▶ [Work request]:
Where the records appear below, transcribe them exactly, leaving none out.

^^^^

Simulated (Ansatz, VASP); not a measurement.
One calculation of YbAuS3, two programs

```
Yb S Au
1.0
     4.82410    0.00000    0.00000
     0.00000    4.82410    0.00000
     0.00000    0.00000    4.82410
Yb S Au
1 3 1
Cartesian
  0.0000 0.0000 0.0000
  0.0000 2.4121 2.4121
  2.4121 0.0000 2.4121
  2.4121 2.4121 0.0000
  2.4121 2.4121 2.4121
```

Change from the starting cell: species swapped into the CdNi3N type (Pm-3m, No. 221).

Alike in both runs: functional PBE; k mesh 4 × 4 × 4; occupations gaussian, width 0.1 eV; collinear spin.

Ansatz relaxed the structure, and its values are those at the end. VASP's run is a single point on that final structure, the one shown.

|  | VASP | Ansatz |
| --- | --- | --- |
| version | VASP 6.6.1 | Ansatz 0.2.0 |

^^^^

▶ [Worked solution]:
Simulated (Ansatz, VASP); not a measurement.
One calculation of YbAuS3, two programs

```
Yb S Au
1.0
     4.82410    0.00000    0.00000
     0.00000    4.82410    0.00000
     0.00000    0.00000    4.82410
Yb S Au
1 3 1
Cartesian
  0.0000 0.0000 0.0000
  0.0000 2.4121 2.4121
  2.4121 0.0000 2.4121
  2.4121 2.4121 0.0000
  2.4121 2.4121 2.4121
```

Change from the starting cell: species swapped into the CdNi3N type (Pm-3m, No. 221).

Alike in both runs: functional PBE; k mesh 4 × 4 × 4; occupations gaussian, width 0.1 eV; collinear spin.

Ansatz relaxed the structure, and its values are those at the end. VASP's run is a single point on that final structure, the one shown.

|  | VASP | Ansatz |
| --- | --- | --- |
| version | VASP 6.6.1 | Ansatz 0.2.0 |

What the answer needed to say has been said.